[[ Records supplied, beginning ]]

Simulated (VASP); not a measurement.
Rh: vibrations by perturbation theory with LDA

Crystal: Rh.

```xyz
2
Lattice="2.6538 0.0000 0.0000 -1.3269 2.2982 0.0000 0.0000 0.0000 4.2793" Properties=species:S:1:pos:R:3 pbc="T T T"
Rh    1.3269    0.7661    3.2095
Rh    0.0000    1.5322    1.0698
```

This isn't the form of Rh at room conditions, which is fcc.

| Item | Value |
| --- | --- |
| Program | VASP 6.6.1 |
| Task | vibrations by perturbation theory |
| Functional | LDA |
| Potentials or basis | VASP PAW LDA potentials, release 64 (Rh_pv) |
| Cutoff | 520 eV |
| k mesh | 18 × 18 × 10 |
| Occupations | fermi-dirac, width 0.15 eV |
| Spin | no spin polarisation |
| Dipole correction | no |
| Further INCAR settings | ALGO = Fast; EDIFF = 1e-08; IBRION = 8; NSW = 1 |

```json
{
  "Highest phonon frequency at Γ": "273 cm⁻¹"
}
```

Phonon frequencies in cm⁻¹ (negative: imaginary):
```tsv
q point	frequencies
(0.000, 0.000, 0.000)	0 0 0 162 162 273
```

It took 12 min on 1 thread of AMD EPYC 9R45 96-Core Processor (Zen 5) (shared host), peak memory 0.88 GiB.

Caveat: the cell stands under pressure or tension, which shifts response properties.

[[ Records supplied, end ]]

All of the material above should be set down again, unaltered.

Simulated (VASP); not a measurement.
Rh: vibrations by perturbation theory with LDA

Crystal: Rh.

```xyz
2
Lattice="2.6538 0.0000 0.0000 -1.3269 2.2982 0.0000 0.0000 0.0000 4.2793" Properties=species:S:1:pos:R:3 pbc="T T T"
Rh    1.3269    0.7661    3.2095
Rh    0.0000    1.5322    1.0698
```

This isn't the form of Rh at room conditions, which is fcc.

| Item | Value |
| --- | --- |
| Program | VASP 6.6.1 |
| Task | vibrations by perturbation theory |
| Functional | LDA |
| Potentials or basis | VASP PAW LDA potentials, release 64 (Rh_pv) |
| Cutoff | 520 eV |
| k mesh | 18 × 18 × 10 |
| Occupations | fermi-dirac, width 0.15 eV |
| Spin | no spin polarisation |
| Dipole correction | no |
| Further INCAR settings | ALGO = Fast; EDIFF = 1e-08; IBRION = 8; NSW = 1 |

```json
{
  "Highest phonon frequency at Γ": "273 cm⁻¹"
}
```

Phonon frequencies in cm⁻¹ (negative: imaginary):
```tsv
q point	frequencies
(0.000, 0.000, 0.000)	0 0 0 162 162 273
```

It took 12 min on 1 thread of AMD EPYC 9R45 96-Core Processor (Zen 5) (shared host), peak memory 0.88 GiB.

Caveat: the cell stands under pressure or tension, which shifts response properties.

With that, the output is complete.